┌──

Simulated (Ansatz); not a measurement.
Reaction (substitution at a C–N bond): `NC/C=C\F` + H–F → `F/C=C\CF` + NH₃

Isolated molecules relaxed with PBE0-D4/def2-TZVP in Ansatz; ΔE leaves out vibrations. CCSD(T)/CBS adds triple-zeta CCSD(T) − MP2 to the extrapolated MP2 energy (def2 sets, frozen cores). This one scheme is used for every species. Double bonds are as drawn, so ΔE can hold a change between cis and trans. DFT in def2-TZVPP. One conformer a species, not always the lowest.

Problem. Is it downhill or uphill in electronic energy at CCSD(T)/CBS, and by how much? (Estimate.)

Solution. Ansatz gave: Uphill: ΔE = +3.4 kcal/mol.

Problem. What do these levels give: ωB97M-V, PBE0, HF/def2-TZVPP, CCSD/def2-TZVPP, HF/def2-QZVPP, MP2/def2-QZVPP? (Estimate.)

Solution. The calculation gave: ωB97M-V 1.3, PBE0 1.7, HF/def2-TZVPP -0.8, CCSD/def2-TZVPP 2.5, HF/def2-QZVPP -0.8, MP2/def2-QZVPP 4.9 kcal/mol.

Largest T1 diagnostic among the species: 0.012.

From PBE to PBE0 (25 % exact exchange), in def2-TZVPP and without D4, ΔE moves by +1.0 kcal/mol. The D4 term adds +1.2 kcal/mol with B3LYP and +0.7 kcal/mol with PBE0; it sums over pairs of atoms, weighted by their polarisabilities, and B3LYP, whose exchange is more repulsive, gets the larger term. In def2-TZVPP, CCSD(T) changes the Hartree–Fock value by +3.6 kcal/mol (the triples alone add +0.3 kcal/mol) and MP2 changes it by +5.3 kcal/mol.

└──

■ Task item
Transcribe the entries exactly.

■ Problem solution
Simulated (Ansatz); not a measurement.
Reaction (substitution at a C–N bond): `NC/C=C\F` + H–F → `F/C=C\CF` + NH₃

Isolated molecules relaxed with PBE0-D4/def2-TZVP in Ansatz; ΔE leaves out vibrations. CCSD(T)/CBS adds triple-zeta CCSD(T) − MP2 to the extrapolated MP2 energy (def2 sets, frozen cores). This one scheme is used for every species. Double bonds are as drawn, so ΔE can hold a change between cis and trans. DFT in def2-TZVPP. One conformer a species, not always the lowest.

Problem. Is it downhill or uphill in electronic energy at CCSD(T)/CBS, and by how much? (Estimate.)

Solution. Ansatz gave: Uphill: ΔE = +3.4 kcal/mol.

Problem. What do these levels give: ωB97M-V, PBE0, HF/def2-TZVPP, CCSD/def2-TZVPP, HF/def2-QZVPP, MP2/def2-QZVPP? (Estimate.)

Solution. The calculation gave: ωB97M-V 1.3, PBE0 1.7, HF/def2-TZVPP -0.8, CCSD/def2-TZVPP 2.5, HF/def2-QZVPP -0.8, MP2/def2-QZVPP 4.9 kcal/mol.

Largest T1 diagnostic among the species: 0.012.

From PBE to PBE0 (25 % exact exchange), in def2-TZVPP and without D4, ΔE moves by +1.0 kcal/mol. The D4 term adds +1.2 kcal/mol with B3LYP and +0.7 kcal/mol with PBE0; it sums over pairs of atoms, weighted by their polarisabilities, and B3LYP, whose exchange is more repulsive, gets the larger term. In def2-TZVPP, CCSD(T) changes the Hartree–Fock value by +3.6 kcal/mol (the triples alone add +0.3 kcal/mol) and MP2 changes it by +5.3 kcal/mol.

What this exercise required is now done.